▸ **Work instruction**
Return the lines below exactly as they appear, please, starting with the first and ending with the one that contains "Potentials or basis: VASP".

┄┄┄┄┄┄┄┄┄┄
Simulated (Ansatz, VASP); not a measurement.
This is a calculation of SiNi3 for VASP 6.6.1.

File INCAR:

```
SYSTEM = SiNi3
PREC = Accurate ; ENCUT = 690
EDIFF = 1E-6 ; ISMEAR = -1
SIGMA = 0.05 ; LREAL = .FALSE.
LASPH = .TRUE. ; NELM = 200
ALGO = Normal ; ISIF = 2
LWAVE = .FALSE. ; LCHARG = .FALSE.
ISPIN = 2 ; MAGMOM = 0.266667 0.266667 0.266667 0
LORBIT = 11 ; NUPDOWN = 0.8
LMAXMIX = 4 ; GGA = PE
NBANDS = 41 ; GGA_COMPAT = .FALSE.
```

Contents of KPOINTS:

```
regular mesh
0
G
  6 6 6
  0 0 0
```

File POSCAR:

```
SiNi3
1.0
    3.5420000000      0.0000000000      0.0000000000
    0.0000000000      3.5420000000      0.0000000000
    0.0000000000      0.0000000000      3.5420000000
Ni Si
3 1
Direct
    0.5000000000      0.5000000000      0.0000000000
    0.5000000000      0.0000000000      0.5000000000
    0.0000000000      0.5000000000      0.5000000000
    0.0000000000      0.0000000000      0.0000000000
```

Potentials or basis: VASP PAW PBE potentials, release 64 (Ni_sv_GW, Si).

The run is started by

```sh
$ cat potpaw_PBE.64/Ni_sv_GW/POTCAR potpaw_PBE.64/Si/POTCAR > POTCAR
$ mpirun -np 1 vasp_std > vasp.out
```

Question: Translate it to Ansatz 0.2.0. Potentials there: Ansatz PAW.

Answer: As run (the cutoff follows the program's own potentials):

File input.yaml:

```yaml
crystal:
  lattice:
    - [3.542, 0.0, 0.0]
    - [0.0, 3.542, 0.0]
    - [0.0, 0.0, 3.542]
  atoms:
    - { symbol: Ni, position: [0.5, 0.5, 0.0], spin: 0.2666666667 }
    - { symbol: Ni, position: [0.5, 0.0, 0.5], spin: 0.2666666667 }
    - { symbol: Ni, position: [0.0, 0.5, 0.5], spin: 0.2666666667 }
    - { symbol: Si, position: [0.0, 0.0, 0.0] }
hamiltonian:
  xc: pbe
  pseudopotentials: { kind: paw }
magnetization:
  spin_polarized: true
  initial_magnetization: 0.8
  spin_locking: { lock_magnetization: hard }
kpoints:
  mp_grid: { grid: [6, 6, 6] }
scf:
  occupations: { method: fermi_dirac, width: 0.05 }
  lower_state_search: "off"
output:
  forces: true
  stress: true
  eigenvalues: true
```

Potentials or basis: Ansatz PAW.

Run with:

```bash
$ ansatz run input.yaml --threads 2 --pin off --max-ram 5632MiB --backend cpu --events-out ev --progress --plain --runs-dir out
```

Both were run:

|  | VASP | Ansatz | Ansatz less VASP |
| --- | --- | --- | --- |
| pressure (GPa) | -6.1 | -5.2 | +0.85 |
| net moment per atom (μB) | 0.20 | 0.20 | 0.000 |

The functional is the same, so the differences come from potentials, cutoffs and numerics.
┄┄┄┄┄┄┄┄┄┄

▸ **Response area**
Simulated (Ansatz, VASP); not a measurement.
This is a calculation of SiNi3 for VASP 6.6.1.

File INCAR:

```
SYSTEM = SiNi3
PREC = Accurate ; ENCUT = 690
EDIFF = 1E-6 ; ISMEAR = -1
SIGMA = 0.05 ; LREAL = .FALSE.
LASPH = .TRUE. ; NELM = 200
ALGO = Normal ; ISIF = 2
LWAVE = .FALSE. ; LCHARG = .FALSE.
ISPIN = 2 ; MAGMOM = 0.266667 0.266667 0.266667 0
LORBIT = 11 ; NUPDOWN = 0.8
LMAXMIX = 4 ; GGA = PE
NBANDS = 41 ; GGA_COMPAT = .FALSE.
```

Contents of KPOINTS:

```
regular mesh
0
G
  6 6 6
  0 0 0
```

File POSCAR:

```
SiNi3
1.0
    3.5420000000      0.0000000000      0.0000000000
    0.0000000000      3.5420000000      0.0000000000
    0.0000000000      0.0000000000      3.5420000000
Ni Si
3 1
Direct
    0.5000000000      0.5000000000      0.0000000000
    0.5000000000      0.0000000000      0.5000000000
    0.0000000000      0.5000000000      0.5000000000
    0.0000000000      0.0000000000      0.0000000000
```

Potentials or basis: VASP PAW PBE potentials, release 64 (Ni_sv_GW, Si).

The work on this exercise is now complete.